### Action item
The expected response is the entire set of entries, copied exactly.

### Listed entries
=== Section Start ===
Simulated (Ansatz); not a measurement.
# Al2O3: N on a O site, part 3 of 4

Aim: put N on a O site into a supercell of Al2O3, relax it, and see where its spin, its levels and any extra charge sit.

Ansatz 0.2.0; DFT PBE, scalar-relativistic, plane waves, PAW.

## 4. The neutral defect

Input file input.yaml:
=== Section End ===

### Written answer
Simulated (Ansatz); not a measurement.
# Al2O3: N on a O site, part 3 of 4

Aim: put N on a O site into a supercell of Al2O3, relax it, and see where its spin, its levels and any extra charge sit.

Ansatz 0.2.0; DFT PBE, scalar-relativistic, plane waves, PAW.

## 4. The neutral defect

Input file input.yaml:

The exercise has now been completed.